- EXERCISE -
No line of the records may be dropped; print them all again exactly.

- ENTRIES SHOWN -
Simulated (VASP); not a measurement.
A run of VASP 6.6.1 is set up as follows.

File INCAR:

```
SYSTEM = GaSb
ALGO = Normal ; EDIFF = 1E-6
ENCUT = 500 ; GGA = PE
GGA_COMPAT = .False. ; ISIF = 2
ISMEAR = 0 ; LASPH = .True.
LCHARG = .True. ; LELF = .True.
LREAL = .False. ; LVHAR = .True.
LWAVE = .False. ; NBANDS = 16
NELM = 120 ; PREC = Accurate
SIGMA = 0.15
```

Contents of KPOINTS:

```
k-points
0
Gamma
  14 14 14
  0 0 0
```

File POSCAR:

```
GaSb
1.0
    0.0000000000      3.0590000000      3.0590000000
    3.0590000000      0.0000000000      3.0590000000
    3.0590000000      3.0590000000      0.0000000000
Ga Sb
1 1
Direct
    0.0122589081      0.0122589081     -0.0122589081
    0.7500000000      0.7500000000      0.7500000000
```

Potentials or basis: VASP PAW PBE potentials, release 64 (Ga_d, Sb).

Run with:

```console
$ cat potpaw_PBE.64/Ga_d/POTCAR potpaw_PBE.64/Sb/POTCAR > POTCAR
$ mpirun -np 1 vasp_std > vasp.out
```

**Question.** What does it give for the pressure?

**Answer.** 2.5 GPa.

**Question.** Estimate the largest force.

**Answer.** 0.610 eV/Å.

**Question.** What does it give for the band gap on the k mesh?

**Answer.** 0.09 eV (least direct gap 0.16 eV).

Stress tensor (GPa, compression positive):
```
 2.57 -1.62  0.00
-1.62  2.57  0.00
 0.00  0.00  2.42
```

- EXERCISE SOLUTION -
Simulated (VASP); not a measurement.
A run of VASP 6.6.1 is set up as follows.

File INCAR:

```
SYSTEM = GaSb
ALGO = Normal ; EDIFF = 1E-6
ENCUT = 500 ; GGA = PE
GGA_COMPAT = .False. ; ISIF = 2
ISMEAR = 0 ; LASPH = .True.
LCHARG = .True. ; LELF = .True.
LREAL = .False. ; LVHAR = .True.
LWAVE = .False. ; NBANDS = 16
NELM = 120 ; PREC = Accurate
SIGMA = 0.15
```

Contents of KPOINTS:

```
k-points
0
Gamma
  14 14 14
  0 0 0
```

File POSCAR:

```
GaSb
1.0
    0.0000000000      3.0590000000      3.0590000000
    3.0590000000      0.0000000000      3.0590000000
    3.0590000000      3.0590000000      0.0000000000
Ga Sb
1 1
Direct
    0.0122589081      0.0122589081     -0.0122589081
    0.7500000000      0.7500000000      0.7500000000
```

Potentials or basis: VASP PAW PBE potentials, release 64 (Ga_d, Sb).

Run with:

```console
$ cat potpaw_PBE.64/Ga_d/POTCAR potpaw_PBE.64/Sb/POTCAR > POTCAR
$ mpirun -np 1 vasp_std > vasp.out
```

**Question.** What does it give for the pressure?

**Answer.** 2.5 GPa.

**Question.** Estimate the largest force.

**Answer.** 0.610 eV/Å.

**Question.** What does it give for the band gap on the k mesh?

**Answer.** 0.09 eV (least direct gap 0.16 eV).

Stress tensor (GPa, compression positive):
```
 2.57 -1.62  0.00
-1.62  2.57  0.00
 0.00  0.00  2.42
```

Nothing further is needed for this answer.